- DATA TO EXAMINE -
--

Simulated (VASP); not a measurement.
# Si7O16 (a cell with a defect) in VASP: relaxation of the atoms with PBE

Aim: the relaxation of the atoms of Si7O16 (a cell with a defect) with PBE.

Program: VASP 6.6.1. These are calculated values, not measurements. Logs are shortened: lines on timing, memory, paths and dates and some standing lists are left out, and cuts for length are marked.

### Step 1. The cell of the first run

--

- TASK ITEM -
A verbatim copy of all the records is required. Write it out in full.

- WRITTEN ANSWER -
Simulated (VASP); not a measurement.
# Si7O16 (a cell with a defect) in VASP: relaxation of the atoms with PBE

Aim: the relaxation of the atoms of Si7O16 (a cell with a defect) with PBE.

Program: VASP 6.6.1. These are calculated values, not measurements. Logs are shortened: lines on timing, memory, paths and dates and some standing lists are left out, and cuts for length are marked.

### Step 1. The cell of the first run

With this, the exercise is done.